Work request:
In the records below, find the line holding "Ansatz runs on its PAW soft_1 files." and the line holding "The two programs". Set down both, with every line between them, exactly.

-*-

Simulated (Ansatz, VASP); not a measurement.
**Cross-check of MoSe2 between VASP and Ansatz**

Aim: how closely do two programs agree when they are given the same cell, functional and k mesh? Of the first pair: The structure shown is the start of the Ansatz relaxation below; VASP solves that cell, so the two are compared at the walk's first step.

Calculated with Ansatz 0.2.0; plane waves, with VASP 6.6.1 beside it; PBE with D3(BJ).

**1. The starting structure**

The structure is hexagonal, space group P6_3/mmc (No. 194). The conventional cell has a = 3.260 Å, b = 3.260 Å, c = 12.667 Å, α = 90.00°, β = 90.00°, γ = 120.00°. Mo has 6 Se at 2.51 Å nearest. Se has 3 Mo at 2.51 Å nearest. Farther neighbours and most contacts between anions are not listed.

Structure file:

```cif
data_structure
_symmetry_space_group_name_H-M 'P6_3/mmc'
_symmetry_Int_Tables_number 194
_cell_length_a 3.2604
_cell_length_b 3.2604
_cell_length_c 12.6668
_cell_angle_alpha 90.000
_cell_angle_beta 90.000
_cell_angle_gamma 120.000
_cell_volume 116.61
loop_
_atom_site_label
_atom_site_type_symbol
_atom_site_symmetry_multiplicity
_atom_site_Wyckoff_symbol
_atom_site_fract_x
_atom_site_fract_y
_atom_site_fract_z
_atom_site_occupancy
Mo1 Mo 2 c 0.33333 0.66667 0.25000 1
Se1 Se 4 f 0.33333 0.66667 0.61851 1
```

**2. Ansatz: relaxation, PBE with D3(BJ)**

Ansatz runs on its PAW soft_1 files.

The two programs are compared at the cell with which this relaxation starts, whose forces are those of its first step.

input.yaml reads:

-*-

Expected answer:
Ansatz runs on its PAW soft_1 files.

The two programs are compared at the cell with which this relaxation starts, whose forces are those of its first step.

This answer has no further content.